» **EXERCISE**: Up to and including the line with "- Total spin moment of the cell: about 5.0 μB", output the records exactly as they appear.

» **ENTRIES SHOWN**:
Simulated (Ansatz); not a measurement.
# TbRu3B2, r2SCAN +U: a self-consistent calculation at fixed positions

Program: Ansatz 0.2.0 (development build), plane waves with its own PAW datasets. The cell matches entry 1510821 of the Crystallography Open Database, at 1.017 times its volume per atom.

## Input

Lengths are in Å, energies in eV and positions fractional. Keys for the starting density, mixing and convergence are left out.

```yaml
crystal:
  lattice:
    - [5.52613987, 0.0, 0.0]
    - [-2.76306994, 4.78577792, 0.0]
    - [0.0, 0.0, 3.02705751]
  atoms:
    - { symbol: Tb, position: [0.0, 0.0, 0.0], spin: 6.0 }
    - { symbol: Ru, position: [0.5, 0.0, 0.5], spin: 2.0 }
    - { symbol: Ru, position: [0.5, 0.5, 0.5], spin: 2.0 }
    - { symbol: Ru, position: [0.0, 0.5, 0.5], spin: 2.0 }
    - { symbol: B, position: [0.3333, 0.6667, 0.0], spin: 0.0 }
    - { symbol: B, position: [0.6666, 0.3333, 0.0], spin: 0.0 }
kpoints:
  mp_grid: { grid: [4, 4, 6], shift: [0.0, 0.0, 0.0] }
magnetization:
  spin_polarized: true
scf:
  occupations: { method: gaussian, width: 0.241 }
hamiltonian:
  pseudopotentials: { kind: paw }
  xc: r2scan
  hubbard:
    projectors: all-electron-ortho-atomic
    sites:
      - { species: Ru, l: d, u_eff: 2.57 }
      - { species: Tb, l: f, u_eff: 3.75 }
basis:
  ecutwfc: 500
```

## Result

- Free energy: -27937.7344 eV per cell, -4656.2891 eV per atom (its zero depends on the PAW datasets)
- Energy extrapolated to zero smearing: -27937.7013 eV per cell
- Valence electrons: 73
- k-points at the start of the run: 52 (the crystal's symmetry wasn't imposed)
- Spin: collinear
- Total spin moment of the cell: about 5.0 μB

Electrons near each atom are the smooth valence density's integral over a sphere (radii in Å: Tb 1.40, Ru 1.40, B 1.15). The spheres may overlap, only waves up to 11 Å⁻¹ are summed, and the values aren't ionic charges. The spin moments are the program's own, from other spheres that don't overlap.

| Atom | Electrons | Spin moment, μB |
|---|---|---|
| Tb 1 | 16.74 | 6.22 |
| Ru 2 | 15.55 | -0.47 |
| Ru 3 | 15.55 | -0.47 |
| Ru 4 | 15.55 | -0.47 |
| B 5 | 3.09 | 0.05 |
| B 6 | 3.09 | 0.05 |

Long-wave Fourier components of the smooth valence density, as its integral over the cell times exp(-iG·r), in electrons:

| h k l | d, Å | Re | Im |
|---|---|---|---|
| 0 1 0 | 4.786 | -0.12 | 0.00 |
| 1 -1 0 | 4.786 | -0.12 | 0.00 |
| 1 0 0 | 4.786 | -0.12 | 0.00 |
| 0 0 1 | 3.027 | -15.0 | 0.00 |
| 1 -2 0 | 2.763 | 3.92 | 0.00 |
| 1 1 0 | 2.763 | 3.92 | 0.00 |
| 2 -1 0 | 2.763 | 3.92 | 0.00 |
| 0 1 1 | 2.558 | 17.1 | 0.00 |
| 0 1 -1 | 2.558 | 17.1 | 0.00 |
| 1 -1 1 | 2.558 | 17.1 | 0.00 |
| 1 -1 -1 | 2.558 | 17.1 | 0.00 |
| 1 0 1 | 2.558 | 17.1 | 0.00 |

» **RESPONSE**:
Simulated (Ansatz); not a measurement.
# TbRu3B2, r2SCAN +U: a self-consistent calculation at fixed positions

Program: Ansatz 0.2.0 (development build), plane waves with its own PAW datasets. The cell matches entry 1510821 of the Crystallography Open Database, at 1.017 times its volume per atom.

## Input

Lengths are in Å, energies in eV and positions fractional. Keys for the starting density, mixing and convergence are left out.

```yaml
crystal:
  lattice:
    - [5.52613987, 0.0, 0.0]
    - [-2.76306994, 4.78577792, 0.0]
    - [0.0, 0.0, 3.02705751]
  atoms:
    - { symbol: Tb, position: [0.0, 0.0, 0.0], spin: 6.0 }
    - { symbol: Ru, position: [0.5, 0.0, 0.5], spin: 2.0 }
    - { symbol: Ru, position: [0.5, 0.5, 0.5], spin: 2.0 }
    - { symbol: Ru, position: [0.0, 0.5, 0.5], spin: 2.0 }
    - { symbol: B, position: [0.3333, 0.6667, 0.0], spin: 0.0 }
    - { symbol: B, position: [0.6666, 0.3333, 0.0], spin: 0.0 }
kpoints:
  mp_grid: { grid: [4, 4, 6], shift: [0.0, 0.0, 0.0] }
magnetization:
  spin_polarized: true
scf:
  occupations: { method: gaussian, width: 0.241 }
hamiltonian:
  pseudopotentials: { kind: paw }
  xc: r2scan
  hubbard:
    projectors: all-electron-ortho-atomic
    sites:
      - { species: Ru, l: d, u_eff: 2.57 }
      - { species: Tb, l: f, u_eff: 3.75 }
basis:
  ecutwfc: 500
```

## Result

- Free energy: -27937.7344 eV per cell, -4656.2891 eV per atom (its zero depends on the PAW datasets)
- Energy extrapolated to zero smearing: -27937.7013 eV per cell
- Valence electrons: 73
- k-points at the start of the run: 52 (the crystal's symmetry wasn't imposed)
- Spin: collinear
- Total spin moment of the cell: about 5.0 μB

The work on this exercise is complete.